◆ INPUT DATA
>>>>>

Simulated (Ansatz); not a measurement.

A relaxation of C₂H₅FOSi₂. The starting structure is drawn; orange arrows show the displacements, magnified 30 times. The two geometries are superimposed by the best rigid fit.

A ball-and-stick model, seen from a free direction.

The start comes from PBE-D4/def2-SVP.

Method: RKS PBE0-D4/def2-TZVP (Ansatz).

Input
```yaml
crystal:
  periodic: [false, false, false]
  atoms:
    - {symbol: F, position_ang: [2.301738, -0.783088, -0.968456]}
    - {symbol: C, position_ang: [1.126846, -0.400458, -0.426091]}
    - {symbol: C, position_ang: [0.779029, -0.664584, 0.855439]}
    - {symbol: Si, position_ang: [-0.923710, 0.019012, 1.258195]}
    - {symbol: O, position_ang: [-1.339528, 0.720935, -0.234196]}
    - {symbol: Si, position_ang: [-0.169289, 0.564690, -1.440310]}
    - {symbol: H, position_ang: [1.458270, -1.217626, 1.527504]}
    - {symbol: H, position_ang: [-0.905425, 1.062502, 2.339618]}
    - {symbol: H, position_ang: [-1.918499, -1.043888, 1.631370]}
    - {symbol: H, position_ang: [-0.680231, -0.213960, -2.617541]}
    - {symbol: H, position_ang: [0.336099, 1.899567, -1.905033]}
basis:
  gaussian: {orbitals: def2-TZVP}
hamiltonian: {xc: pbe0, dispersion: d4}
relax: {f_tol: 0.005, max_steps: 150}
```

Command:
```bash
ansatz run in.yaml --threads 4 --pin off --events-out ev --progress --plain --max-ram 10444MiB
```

<<<<<

◆ ACTION ITEM
Your answer should be the data above, retyped in full and unaltered.

◆ EXERCISE SOLUTION
Simulated (Ansatz); not a measurement.

A relaxation of C₂H₅FOSi₂. The starting structure is drawn; orange arrows show the displacements, magnified 30 times. The two geometries are superimposed by the best rigid fit.

A ball-and-stick model, seen from a free direction.

The start comes from PBE-D4/def2-SVP.

Method: RKS PBE0-D4/def2-TZVP (Ansatz).

Input
```yaml
crystal:
  periodic: [false, false, false]
  atoms:
    - {symbol: F, position_ang: [2.301738, -0.783088, -0.968456]}
    - {symbol: C, position_ang: [1.126846, -0.400458, -0.426091]}
    - {symbol: C, position_ang: [0.779029, -0.664584, 0.855439]}
    - {symbol: Si, position_ang: [-0.923710, 0.019012, 1.258195]}
    - {symbol: O, position_ang: [-1.339528, 0.720935, -0.234196]}
    - {symbol: Si, position_ang: [-0.169289, 0.564690, -1.440310]}
    - {symbol: H, position_ang: [1.458270, -1.217626, 1.527504]}
    - {symbol: H, position_ang: [-0.905425, 1.062502, 2.339618]}
    - {symbol: H, position_ang: [-1.918499, -1.043888, 1.631370]}
    - {symbol: H, position_ang: [-0.680231, -0.213960, -2.617541]}
    - {symbol: H, position_ang: [0.336099, 1.899567, -1.905033]}
basis:
  gaussian: {orbitals: def2-TZVP}
hamiltonian: {xc: pbe0, dispersion: d4}
relax: {f_tol: 0.005, max_steps: 150}
```

Command:
```bash
ansatz run in.yaml --threads 4 --pin off --events-out ev --progress --plain --max-ram 10444MiB
```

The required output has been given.